◆ **Action item**
Each line of the material below needs to be returned exactly as written.

◆ **Information shown**
== == ==
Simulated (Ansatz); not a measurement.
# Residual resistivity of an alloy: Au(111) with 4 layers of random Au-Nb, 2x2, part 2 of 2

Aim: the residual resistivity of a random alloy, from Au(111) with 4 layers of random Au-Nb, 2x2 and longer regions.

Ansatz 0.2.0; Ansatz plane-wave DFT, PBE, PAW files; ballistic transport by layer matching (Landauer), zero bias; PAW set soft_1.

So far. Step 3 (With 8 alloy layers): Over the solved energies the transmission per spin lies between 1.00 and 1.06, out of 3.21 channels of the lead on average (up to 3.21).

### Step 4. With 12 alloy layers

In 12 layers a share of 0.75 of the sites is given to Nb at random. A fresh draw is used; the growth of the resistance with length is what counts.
== == ==

◆ **Written response**
Simulated (Ansatz); not a measurement.
# Residual resistivity of an alloy: Au(111) with 4 layers of random Au-Nb, 2x2, part 2 of 2

Aim: the residual resistivity of a random alloy, from Au(111) with 4 layers of random Au-Nb, 2x2 and longer regions.

Ansatz 0.2.0; Ansatz plane-wave DFT, PBE, PAW files; ballistic transport by layer matching (Landauer), zero bias; PAW set soft_1.

So far. Step 3 (With 8 alloy layers): Over the solved energies the transmission per spin lies between 1.00 and 1.06, out of 3.21 channels of the lead on average (up to 3.21).

### Step 4. With 12 alloy layers

In 12 layers a share of 0.75 of the sites is given to Nb at random. A fresh draw is used; the growth of the resistance with length is what counts.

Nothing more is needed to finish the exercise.